┄┄┄┄┄┄┄┄┄┄
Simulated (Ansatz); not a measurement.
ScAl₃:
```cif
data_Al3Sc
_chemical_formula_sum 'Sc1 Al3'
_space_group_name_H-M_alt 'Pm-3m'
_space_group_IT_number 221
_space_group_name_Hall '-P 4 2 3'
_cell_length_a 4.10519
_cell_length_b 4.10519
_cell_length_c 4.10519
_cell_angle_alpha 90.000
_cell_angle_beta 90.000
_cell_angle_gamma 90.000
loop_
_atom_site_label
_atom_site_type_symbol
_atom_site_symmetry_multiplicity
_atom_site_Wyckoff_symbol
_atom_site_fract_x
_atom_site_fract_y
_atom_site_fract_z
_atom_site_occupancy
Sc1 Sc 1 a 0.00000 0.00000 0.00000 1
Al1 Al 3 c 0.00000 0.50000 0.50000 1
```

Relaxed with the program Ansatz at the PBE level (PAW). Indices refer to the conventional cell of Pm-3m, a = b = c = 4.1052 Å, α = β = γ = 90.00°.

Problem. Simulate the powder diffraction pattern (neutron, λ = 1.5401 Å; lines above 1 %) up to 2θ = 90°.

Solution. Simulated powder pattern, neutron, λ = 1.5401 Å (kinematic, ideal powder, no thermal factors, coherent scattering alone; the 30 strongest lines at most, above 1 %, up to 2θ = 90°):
┄┄┄┄┄┄┄┄┄┄

» **Work request**: Return all the data above, unaltered and complete.

» **Exercise output**:
Simulated (Ansatz); not a measurement.
ScAl₃:
```cif
data_Al3Sc
_chemical_formula_sum 'Sc1 Al3'
_space_group_name_H-M_alt 'Pm-3m'
_space_group_IT_number 221
_space_group_name_Hall '-P 4 2 3'
_cell_length_a 4.10519
_cell_length_b 4.10519
_cell_length_c 4.10519
_cell_angle_alpha 90.000
_cell_angle_beta 90.000
_cell_angle_gamma 90.000
loop_
_atom_site_label
_atom_site_type_symbol
_atom_site_symmetry_multiplicity
_atom_site_Wyckoff_symbol
_atom_site_fract_x
_atom_site_fract_y
_atom_site_fract_z
_atom_site_occupancy
Sc1 Sc 1 a 0.00000 0.00000 0.00000 1
Al1 Al 3 c 0.00000 0.50000 0.50000 1
```

Relaxed with the program Ansatz at the PBE level (PAW). Indices refer to the conventional cell of Pm-3m, a = b = c = 4.1052 Å, α = β = γ = 90.00°.

Problem. Simulate the powder diffraction pattern (neutron, λ = 1.5401 Å; lines above 1 %) up to 2θ = 90°.

Solution. Simulated powder pattern, neutron, λ = 1.5401 Å (kinematic, ideal powder, no thermal factors, coherent scattering alone; the 30 strongest lines at most, above 1 %, up to 2θ = 90°):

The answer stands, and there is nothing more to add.